# [EXERCISE]
Give back every record below precisely as written.

* * * * * * * * *
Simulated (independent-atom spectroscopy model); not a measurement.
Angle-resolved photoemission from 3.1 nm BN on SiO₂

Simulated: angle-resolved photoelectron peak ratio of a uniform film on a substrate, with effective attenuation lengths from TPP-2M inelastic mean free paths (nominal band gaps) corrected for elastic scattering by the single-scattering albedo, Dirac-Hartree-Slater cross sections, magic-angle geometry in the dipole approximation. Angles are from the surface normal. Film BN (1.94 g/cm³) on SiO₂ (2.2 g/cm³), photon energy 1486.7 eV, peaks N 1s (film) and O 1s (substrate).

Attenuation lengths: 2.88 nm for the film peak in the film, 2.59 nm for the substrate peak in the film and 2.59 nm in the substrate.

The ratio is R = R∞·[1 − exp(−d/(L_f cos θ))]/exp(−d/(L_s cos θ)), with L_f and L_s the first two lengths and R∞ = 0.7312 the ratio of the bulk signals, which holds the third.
* * * * * * * * *

# [EXERCISE SOLUTION]
Simulated (independent-atom spectroscopy model); not a measurement.
Angle-resolved photoemission from 3.1 nm BN on SiO₂

Simulated: angle-resolved photoelectron peak ratio of a uniform film on a substrate, with effective attenuation lengths from TPP-2M inelastic mean free paths (nominal band gaps) corrected for elastic scattering by the single-scattering albedo, Dirac-Hartree-Slater cross sections, magic-angle geometry in the dipole approximation. Angles are from the surface normal. Film BN (1.94 g/cm³) on SiO₂ (2.2 g/cm³), photon energy 1486.7 eV, peaks N 1s (film) and O 1s (substrate).

Attenuation lengths: 2.88 nm for the film peak in the film, 2.59 nm for the substrate peak in the film and 2.59 nm in the substrate.

The ratio is R = R∞·[1 − exp(−d/(L_f cos θ))]/exp(−d/(L_s cos θ)), with L_f and L_s the first two lengths and R∞ = 0.7312 the ratio of the bulk signals, which holds the third.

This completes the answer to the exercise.